- AVAILABLE DATA -
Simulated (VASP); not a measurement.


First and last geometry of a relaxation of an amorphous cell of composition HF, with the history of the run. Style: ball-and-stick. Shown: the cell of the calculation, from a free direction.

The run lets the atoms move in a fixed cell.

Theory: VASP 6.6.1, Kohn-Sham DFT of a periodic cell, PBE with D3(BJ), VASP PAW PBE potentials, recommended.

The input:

- TASK ITEM -
Could you reproduce every line of the listing exactly?

- RESPONSE BOX -
Simulated (VASP); not a measurement.


First and last geometry of a relaxation of an amorphous cell of composition HF, with the history of the run. Style: ball-and-stick. Shown: the cell of the calculation, from a free direction.

The run lets the atoms move in a fixed cell.

Theory: VASP 6.6.1, Kohn-Sham DFT of a periodic cell, PBE with D3(BJ), VASP PAW PBE potentials, recommended.

The input:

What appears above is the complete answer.